ACTION ITEM – Your answer should be the data below, reproduced with nothing changed.

RECORDS SUPPLIED –
────────────────────

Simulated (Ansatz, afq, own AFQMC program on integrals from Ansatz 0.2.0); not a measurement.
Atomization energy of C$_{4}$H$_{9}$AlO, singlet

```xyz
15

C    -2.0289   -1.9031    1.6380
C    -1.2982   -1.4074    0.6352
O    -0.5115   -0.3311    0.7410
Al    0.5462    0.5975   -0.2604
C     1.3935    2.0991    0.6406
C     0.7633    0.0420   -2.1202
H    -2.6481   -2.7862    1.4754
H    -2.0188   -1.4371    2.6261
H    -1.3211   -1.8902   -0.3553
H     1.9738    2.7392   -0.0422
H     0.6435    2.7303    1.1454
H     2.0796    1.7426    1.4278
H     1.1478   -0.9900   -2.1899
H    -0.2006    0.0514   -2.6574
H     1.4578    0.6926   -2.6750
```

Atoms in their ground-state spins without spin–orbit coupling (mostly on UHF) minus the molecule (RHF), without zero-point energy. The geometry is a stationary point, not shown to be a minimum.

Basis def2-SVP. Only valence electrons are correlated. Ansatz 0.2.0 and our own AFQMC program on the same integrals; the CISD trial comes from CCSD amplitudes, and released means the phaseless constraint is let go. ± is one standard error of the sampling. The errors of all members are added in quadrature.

────────────────────

EXERCISE OUTPUT –
Simulated (Ansatz, afq, own AFQMC program on integrals from Ansatz 0.2.0); not a measurement.
Atomization energy of C$_{4}$H$_{9}$AlO, singlet

```xyz
15

C    -2.0289   -1.9031    1.6380
C    -1.2982   -1.4074    0.6352
O    -0.5115   -0.3311    0.7410
Al    0.5462    0.5975   -0.2604
C     1.3935    2.0991    0.6406
C     0.7633    0.0420   -2.1202
H    -2.6481   -2.7862    1.4754
H    -2.0188   -1.4371    2.6261
H    -1.3211   -1.8902   -0.3553
H     1.9738    2.7392   -0.0422
H     0.6435    2.7303    1.1454
H     2.0796    1.7426    1.4278
H     1.1478   -0.9900   -2.1899
H    -0.2006    0.0514   -2.6574
H     1.4578    0.6926   -2.6750
```

Atoms in their ground-state spins without spin–orbit coupling (mostly on UHF) minus the molecule (RHF), without zero-point energy. The geometry is a stationary point, not shown to be a minimum.

Basis def2-SVP. Only valence electrons are correlated. Ansatz 0.2.0 and our own AFQMC program on the same integrals; the CISD trial comes from CCSD amplitudes, and released means the phaseless constraint is let go. ± is one standard error of the sampling. The errors of all members are added in quadrature.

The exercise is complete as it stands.